# Work task
The entries below contain a stretch that opens with the line containing "Problem. How is the charge shared?" and closes with the line containing "Problem. Is the cell too large or too small?"; set down that stretch exactly, both ends included, and nothing else.

---------- Extracted information ----------

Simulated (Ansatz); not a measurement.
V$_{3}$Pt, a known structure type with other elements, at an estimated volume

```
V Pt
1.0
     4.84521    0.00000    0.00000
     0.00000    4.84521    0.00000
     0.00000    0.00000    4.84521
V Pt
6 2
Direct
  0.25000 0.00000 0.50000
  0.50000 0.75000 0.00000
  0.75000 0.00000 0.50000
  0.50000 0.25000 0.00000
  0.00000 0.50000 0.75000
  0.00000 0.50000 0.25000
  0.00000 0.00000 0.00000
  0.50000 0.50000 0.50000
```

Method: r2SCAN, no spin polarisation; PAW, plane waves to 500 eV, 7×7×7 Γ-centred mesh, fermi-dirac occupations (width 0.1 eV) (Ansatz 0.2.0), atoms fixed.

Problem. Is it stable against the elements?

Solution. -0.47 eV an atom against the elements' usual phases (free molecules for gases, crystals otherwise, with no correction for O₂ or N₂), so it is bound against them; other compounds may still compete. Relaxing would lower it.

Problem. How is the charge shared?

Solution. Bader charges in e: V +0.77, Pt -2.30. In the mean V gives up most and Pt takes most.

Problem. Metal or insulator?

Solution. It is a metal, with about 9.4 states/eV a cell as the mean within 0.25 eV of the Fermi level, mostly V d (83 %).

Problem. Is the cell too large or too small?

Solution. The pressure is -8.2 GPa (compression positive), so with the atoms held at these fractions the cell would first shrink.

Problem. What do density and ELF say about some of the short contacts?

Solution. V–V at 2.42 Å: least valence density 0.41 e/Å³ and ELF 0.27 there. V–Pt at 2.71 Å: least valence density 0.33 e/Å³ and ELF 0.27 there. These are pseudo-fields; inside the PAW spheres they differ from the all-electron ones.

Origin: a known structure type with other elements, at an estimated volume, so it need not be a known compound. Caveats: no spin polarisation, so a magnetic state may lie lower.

----------

# Written response
Problem. How is the charge shared?

Solution. Bader charges in e: V +0.77, Pt -2.30. In the mean V gives up most and Pt takes most.

Problem. Metal or insulator?

Solution. It is a metal, with about 9.4 states/eV a cell as the mean within 0.25 eV of the Fermi level, mostly V d (83 %).

Problem. Is the cell too large or too small?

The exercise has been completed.